The data Start Marker

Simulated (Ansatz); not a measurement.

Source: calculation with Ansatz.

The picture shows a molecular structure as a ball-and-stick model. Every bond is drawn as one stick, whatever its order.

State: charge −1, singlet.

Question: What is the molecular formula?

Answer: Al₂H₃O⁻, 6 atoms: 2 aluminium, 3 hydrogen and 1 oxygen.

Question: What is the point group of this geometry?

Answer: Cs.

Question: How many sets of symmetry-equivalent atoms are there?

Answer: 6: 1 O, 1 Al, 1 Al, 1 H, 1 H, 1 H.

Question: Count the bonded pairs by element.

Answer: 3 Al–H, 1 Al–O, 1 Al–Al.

The data End Marker

→ **Required action**: Using only the listing above, restate exactly the lines from the line containing "Answer: Cs." through the line containing "Question: Count the bonded pairs by element.", both included.

→ **Response**:
Answer: Cs.

Question: How many sets of symmetry-equivalent atoms are there?

Answer: 6: 1 O, 1 Al, 1 Al, 1 H, 1 H, 1 H.

Question: Count the bonded pairs by element.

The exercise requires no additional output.